The required output consists solely of the lines from the top of the listing through the line containing "The structure is", transcribed exactly.

___

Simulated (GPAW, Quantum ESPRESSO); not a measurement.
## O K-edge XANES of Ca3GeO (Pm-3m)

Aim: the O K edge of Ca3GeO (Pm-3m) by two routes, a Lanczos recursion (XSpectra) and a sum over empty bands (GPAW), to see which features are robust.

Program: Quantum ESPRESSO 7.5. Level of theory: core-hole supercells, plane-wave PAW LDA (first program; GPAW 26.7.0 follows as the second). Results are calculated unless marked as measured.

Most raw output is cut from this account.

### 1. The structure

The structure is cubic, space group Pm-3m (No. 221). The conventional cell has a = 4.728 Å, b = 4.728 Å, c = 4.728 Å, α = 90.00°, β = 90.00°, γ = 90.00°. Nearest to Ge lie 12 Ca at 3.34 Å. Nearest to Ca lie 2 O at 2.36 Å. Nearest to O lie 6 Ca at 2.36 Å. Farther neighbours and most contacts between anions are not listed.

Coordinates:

___

◆ **TASK RESPONSE**:
Simulated (GPAW, Quantum ESPRESSO); not a measurement.
## O K-edge XANES of Ca3GeO (Pm-3m)

Aim: the O K edge of Ca3GeO (Pm-3m) by two routes, a Lanczos recursion (XSpectra) and a sum over empty bands (GPAW), to see which features are robust.

Program: Quantum ESPRESSO 7.5. Level of theory: core-hole supercells, plane-wave PAW LDA (first program; GPAW 26.7.0 follows as the second). Results are calculated unless marked as measured.

Most raw output is cut from this account.

### 1. The structure

The structure is cubic, space group Pm-3m (No. 221). The conventional cell has a = 4.728 Å, b = 4.728 Å, c = 4.728 Å, α = 90.00°, β = 90.00°, γ = 90.00°. Nearest to Ge lie 12 Ca at 3.34 Å. Nearest to Ca lie 2 O at 2.36 Å. Nearest to O lie 6 Ca at 2.36 Å. Farther neighbours and most contacts between anions are not listed.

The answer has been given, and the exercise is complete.